# [Work request]
Only one span of the listing below should come back. It runs from the line with "Cell A: Sc5Si3" through the line with "Cell B: Y5Si3", and each of its lines must be reproduced exactly.

──────── Supplied records

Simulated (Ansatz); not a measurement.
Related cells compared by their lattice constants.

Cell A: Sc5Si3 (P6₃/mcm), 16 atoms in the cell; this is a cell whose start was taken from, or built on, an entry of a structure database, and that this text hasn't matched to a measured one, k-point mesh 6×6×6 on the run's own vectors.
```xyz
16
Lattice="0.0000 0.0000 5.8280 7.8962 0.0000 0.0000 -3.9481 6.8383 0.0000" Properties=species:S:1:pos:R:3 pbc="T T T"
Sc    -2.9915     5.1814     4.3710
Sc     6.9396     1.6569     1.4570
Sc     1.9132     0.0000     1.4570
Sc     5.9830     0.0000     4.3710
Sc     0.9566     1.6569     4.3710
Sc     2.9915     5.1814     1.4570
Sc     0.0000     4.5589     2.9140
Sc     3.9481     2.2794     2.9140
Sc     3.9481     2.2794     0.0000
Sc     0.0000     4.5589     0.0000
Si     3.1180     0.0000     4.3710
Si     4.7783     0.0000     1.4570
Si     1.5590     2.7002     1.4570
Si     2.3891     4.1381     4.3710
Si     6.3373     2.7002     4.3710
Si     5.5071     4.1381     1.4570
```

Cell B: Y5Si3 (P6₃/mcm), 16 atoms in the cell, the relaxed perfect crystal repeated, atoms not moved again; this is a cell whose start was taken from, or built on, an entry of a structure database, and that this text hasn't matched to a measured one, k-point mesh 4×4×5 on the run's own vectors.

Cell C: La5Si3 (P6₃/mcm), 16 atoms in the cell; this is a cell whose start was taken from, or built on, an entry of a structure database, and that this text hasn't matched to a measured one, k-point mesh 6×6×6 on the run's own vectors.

────────────────

# [Exercise solution]
Cell A: Sc5Si3 (P6₃/mcm), 16 atoms in the cell; this is a cell whose start was taken from, or built on, an entry of a structure database, and that this text hasn't matched to a measured one, k-point mesh 6×6×6 on the run's own vectors.
```xyz
16
Lattice="0.0000 0.0000 5.8280 7.8962 0.0000 0.0000 -3.9481 6.8383 0.0000" Properties=species:S:1:pos:R:3 pbc="T T T"
Sc    -2.9915     5.1814     4.3710
Sc     6.9396     1.6569     1.4570
Sc     1.9132     0.0000     1.4570
Sc     5.9830     0.0000     4.3710
Sc     0.9566     1.6569     4.3710
Sc     2.9915     5.1814     1.4570
Sc     0.0000     4.5589     2.9140
Sc     3.9481     2.2794     2.9140
Sc     3.9481     2.2794     0.0000
Sc     0.0000     4.5589     0.0000
Si     3.1180     0.0000     4.3710
Si     4.7783     0.0000     1.4570
Si     1.5590     2.7002     1.4570
Si     2.3891     4.1381     4.3710
Si     6.3373     2.7002     4.3710
Si     5.5071     4.1381     1.4570
```

Cell B: Y5Si3 (P6₃/mcm), 16 atoms in the cell, the relaxed perfect crystal repeated, atoms not moved again; this is a cell whose start was taken from, or built on, an entry of a structure database, and that this text hasn't matched to a measured one, k-point mesh 4×4×5 on the run's own vectors.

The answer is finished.